ASSIGNMENT
Write out all of the data again, exactly as it reads.

....................

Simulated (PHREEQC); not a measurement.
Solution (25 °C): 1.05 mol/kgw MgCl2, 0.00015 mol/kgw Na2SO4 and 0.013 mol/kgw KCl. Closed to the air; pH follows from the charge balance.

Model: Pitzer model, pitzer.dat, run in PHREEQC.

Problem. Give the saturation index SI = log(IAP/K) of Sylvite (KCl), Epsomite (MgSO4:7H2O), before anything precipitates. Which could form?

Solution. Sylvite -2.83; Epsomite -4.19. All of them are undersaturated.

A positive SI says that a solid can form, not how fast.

....................

REPLY
Simulated (PHREEQC); not a measurement.
Solution (25 °C): 1.05 mol/kgw MgCl2, 0.00015 mol/kgw Na2SO4 and 0.013 mol/kgw KCl. Closed to the air; pH follows from the charge balance.

Model: Pitzer model, pitzer.dat, run in PHREEQC.

Problem. Give the saturation index SI = log(IAP/K) of Sylvite (KCl), Epsomite (MgSO4:7H2O), before anything precipitates. Which could form?

Solution. Sylvite -2.83; Epsomite -4.19. All of them are undersaturated.

A positive SI says that a solid can form, not how fast.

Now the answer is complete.